Each entry below is to be extracted exactly.

- [Extracted entries]

********************

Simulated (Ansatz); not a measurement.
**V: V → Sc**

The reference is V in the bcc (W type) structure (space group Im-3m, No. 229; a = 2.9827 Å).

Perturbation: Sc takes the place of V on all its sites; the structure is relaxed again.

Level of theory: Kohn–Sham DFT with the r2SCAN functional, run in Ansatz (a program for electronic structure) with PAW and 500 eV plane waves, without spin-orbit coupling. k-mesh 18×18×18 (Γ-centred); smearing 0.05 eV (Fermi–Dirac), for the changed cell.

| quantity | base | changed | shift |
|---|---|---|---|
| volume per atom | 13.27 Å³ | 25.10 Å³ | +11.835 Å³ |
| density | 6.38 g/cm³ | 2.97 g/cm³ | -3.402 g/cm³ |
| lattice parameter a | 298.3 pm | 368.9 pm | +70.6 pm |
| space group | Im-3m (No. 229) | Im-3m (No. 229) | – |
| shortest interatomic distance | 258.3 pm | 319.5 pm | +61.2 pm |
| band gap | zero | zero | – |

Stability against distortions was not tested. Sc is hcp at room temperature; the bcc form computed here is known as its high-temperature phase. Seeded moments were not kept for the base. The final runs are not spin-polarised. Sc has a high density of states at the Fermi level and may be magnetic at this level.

********************

- [Exercise output]
Simulated (Ansatz); not a measurement.
**V: V → Sc**

The reference is V in the bcc (W type) structure (space group Im-3m, No. 229; a = 2.9827 Å).

Perturbation: Sc takes the place of V on all its sites; the structure is relaxed again.

Level of theory: Kohn–Sham DFT with the r2SCAN functional, run in Ansatz (a program for electronic structure) with PAW and 500 eV plane waves, without spin-orbit coupling. k-mesh 18×18×18 (Γ-centred); smearing 0.05 eV (Fermi–Dirac), for the changed cell.

| quantity | base | changed | shift |
|---|---|---|---|
| volume per atom | 13.27 Å³ | 25.10 Å³ | +11.835 Å³ |
| density | 6.38 g/cm³ | 2.97 g/cm³ | -3.402 g/cm³ |
| lattice parameter a | 298.3 pm | 368.9 pm | +70.6 pm |
| space group | Im-3m (No. 229) | Im-3m (No. 229) | – |
| shortest interatomic distance | 258.3 pm | 319.5 pm | +61.2 pm |
| band gap | zero | zero | – |

Stability against distortions was not tested. Sc is hcp at room temperature; the bcc form computed here is known as its high-temperature phase. Seeded moments were not kept for the base. The final runs are not spin-polarised. Sc has a high density of states at the Fermi level and may be magnetic at this level.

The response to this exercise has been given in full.